Work instruction -
Without a single alteration, write the listing out again.

======
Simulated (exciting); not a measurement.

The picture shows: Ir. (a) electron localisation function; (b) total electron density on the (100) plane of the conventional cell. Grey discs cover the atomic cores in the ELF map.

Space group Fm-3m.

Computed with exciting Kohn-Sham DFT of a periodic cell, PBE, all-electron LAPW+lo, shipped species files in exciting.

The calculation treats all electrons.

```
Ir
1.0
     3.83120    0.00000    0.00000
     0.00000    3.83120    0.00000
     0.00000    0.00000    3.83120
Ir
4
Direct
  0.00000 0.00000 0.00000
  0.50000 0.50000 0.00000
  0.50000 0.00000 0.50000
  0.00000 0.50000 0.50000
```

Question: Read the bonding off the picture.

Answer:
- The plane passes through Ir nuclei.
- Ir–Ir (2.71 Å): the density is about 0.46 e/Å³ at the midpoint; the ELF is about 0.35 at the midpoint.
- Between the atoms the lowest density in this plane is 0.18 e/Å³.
======

Answer box -
Simulated (exciting); not a measurement.

The picture shows: Ir. (a) electron localisation function; (b) total electron density on the (100) plane of the conventional cell. Grey discs cover the atomic cores in the ELF map.

Space group Fm-3m.

Computed with exciting Kohn-Sham DFT of a periodic cell, PBE, all-electron LAPW+lo, shipped species files in exciting.

The calculation treats all electrons.

```
Ir
1.0
     3.83120    0.00000    0.00000
     0.00000    3.83120    0.00000
     0.00000    0.00000    3.83120
Ir
4
Direct
  0.00000 0.00000 0.00000
  0.50000 0.50000 0.00000
  0.50000 0.00000 0.50000
  0.00000 0.50000 0.50000
```

Question: Read the bonding off the picture.

Answer:
- The plane passes through Ir nuclei.
- Ir–Ir (2.71 Å): the density is about 0.46 e/Å³ at the midpoint; the ELF is about 0.35 at the midpoint.
- Between the atoms the lowest density in this plane is 0.18 e/Å³.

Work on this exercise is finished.